### Work instruction
Please return the records below exactly as they stand.

### Source information
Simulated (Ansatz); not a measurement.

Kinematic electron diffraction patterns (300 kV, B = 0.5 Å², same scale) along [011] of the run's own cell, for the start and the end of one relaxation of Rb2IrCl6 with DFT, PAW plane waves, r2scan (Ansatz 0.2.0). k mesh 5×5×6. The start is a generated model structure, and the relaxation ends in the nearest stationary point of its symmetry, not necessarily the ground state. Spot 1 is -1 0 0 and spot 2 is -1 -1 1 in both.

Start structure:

### Written response
Simulated (Ansatz); not a measurement.

Kinematic electron diffraction patterns (300 kV, B = 0.5 Å², same scale) along [011] of the run's own cell, for the start and the end of one relaxation of Rb2IrCl6 with DFT, PAW plane waves, r2scan (Ansatz 0.2.0). k mesh 5×5×6. The start is a generated model structure, and the relaxation ends in the nearest stationary point of its symmetry, not necessarily the ground state. Spot 1 is -1 0 0 and spot 2 is -1 -1 1 in both.

Start structure:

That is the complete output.